Segment Open
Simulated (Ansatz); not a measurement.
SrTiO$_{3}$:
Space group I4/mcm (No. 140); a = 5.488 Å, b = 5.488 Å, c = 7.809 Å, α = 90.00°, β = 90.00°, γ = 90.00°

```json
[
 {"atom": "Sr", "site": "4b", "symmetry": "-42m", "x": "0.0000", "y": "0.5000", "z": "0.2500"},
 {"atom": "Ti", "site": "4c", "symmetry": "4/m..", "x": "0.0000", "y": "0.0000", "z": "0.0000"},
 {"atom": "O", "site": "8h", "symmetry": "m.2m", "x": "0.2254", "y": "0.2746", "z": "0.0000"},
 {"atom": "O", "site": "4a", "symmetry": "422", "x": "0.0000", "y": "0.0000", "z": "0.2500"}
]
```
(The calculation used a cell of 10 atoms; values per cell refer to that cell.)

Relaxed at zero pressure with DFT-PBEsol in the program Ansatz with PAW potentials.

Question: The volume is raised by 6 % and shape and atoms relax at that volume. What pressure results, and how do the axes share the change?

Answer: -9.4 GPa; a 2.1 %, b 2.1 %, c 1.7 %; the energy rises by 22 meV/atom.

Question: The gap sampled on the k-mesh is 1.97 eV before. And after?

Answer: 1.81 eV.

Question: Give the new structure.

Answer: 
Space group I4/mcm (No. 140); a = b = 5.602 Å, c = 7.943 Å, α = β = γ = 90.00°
Segment Closed

Copy the entire listing above, line for line, exactly.

Simulated (Ansatz); not a measurement.
SrTiO$_{3}$:
Space group I4/mcm (No. 140); a = 5.488 Å, b = 5.488 Å, c = 7.809 Å, α = 90.00°, β = 90.00°, γ = 90.00°

```json
[
 {"atom": "Sr", "site": "4b", "symmetry": "-42m", "x": "0.0000", "y": "0.5000", "z": "0.2500"},
 {"atom": "Ti", "site": "4c", "symmetry": "4/m..", "x": "0.0000", "y": "0.0000", "z": "0.0000"},
 {"atom": "O", "site": "8h", "symmetry": "m.2m", "x": "0.2254", "y": "0.2746", "z": "0.0000"},
 {"atom": "O", "site": "4a", "symmetry": "422", "x": "0.0000", "y": "0.0000", "z": "0.2500"}
]
```
(The calculation used a cell of 10 atoms; values per cell refer to that cell.)

Relaxed at zero pressure with DFT-PBEsol in the program Ansatz with PAW potentials.

Question: The volume is raised by 6 % and shape and atoms relax at that volume. What pressure results, and how do the axes share the change?

Answer: -9.4 GPa; a 2.1 %, b 2.1 %, c 1.7 %; the energy rises by 22 meV/atom.

Question: The gap sampled on the k-mesh is 1.97 eV before. And after?

Answer: 1.81 eV.

Question: Give the new structure.

Answer: 
Space group I4/mcm (No. 140); a = b = 5.602 Å, c = 7.943 Å, α = β = γ = 90.00°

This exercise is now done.